:::::

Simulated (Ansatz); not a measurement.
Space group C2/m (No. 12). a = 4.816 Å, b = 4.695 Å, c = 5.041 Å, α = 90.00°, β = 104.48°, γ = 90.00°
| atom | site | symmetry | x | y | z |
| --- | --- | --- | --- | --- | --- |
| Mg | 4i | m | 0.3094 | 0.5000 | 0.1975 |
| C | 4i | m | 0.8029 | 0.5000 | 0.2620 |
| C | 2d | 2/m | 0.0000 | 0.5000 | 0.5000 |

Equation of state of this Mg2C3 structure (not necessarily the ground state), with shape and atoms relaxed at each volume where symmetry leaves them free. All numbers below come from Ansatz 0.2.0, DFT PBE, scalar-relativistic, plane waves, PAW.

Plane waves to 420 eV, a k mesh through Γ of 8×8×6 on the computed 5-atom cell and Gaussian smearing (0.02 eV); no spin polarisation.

:::::

> Work order
Make a precise copy of the records in their entirety.

> Written response
Simulated (Ansatz); not a measurement.
Space group C2/m (No. 12). a = 4.816 Å, b = 4.695 Å, c = 5.041 Å, α = 90.00°, β = 104.48°, γ = 90.00°
| atom | site | symmetry | x | y | z |
| --- | --- | --- | --- | --- | --- |
| Mg | 4i | m | 0.3094 | 0.5000 | 0.1975 |
| C | 4i | m | 0.8029 | 0.5000 | 0.2620 |
| C | 2d | 2/m | 0.0000 | 0.5000 | 0.5000 |

Equation of state of this Mg2C3 structure (not necessarily the ground state), with shape and atoms relaxed at each volume where symmetry leaves them free. All numbers below come from Ansatz 0.2.0, DFT PBE, scalar-relativistic, plane waves, PAW.

Plane waves to 420 eV, a k mesh through Γ of 8×8×6 on the computed 5-atom cell and Gaussian smearing (0.02 eV); no spin polarisation.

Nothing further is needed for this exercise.